--- Dataset extract ---
* * * * *

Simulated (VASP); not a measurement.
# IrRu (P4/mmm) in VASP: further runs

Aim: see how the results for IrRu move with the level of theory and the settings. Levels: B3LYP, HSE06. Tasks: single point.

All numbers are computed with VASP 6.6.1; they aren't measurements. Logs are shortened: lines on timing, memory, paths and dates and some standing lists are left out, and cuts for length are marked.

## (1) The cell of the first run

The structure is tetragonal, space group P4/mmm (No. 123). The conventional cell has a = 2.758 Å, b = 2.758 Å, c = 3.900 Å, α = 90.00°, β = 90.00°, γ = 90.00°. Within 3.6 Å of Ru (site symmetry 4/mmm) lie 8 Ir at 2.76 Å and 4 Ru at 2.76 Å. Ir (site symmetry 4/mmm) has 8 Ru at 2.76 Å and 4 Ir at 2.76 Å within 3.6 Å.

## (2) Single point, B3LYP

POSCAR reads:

* * * * *

--- Required action ---
Transcribe the listing above line for line, from the first line to the line containing "## (2) Single point, B3LYP", inclusive, with no other lines.

--- Answer space ---
Simulated (VASP); not a measurement.
# IrRu (P4/mmm) in VASP: further runs

Aim: see how the results for IrRu move with the level of theory and the settings. Levels: B3LYP, HSE06. Tasks: single point.

All numbers are computed with VASP 6.6.1; they aren't measurements. Logs are shortened: lines on timing, memory, paths and dates and some standing lists are left out, and cuts for length are marked.

## (1) The cell of the first run

The structure is tetragonal, space group P4/mmm (No. 123). The conventional cell has a = 2.758 Å, b = 2.758 Å, c = 3.900 Å, α = 90.00°, β = 90.00°, γ = 90.00°. Within 3.6 Å of Ru (site symmetry 4/mmm) lie 8 Ir at 2.76 Å and 4 Ru at 2.76 Å. Ir (site symmetry 4/mmm) has 8 Ru at 2.76 Å and 4 Ir at 2.76 Å within 3.6 Å.

## (2) Single point, B3LYP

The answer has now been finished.